#### [WORK REQUEST]
In the listing below, find the line holding "21.01 Å^3/atom |" and the line holding "C. MgBr2, P-3m1 (164)". Write out those two lines and all lines between, exactly, and nothing more.

******************************
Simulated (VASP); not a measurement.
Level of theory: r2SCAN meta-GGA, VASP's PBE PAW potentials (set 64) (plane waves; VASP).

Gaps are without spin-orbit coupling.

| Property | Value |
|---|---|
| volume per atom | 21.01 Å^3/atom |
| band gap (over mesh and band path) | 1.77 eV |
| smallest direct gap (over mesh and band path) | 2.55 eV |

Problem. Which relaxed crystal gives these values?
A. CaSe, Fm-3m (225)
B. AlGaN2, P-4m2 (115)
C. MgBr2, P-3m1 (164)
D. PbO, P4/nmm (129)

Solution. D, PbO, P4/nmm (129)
******************************

#### [EXPECTED ANSWER]
| volume per atom | 21.01 Å^3/atom |
| band gap (over mesh and band path) | 1.77 eV |
| smallest direct gap (over mesh and band path) | 2.55 eV |

Problem. Which relaxed crystal gives these values?
A. CaSe, Fm-3m (225)
B. AlGaN2, P-4m2 (115)
C. MgBr2, P-3m1 (164)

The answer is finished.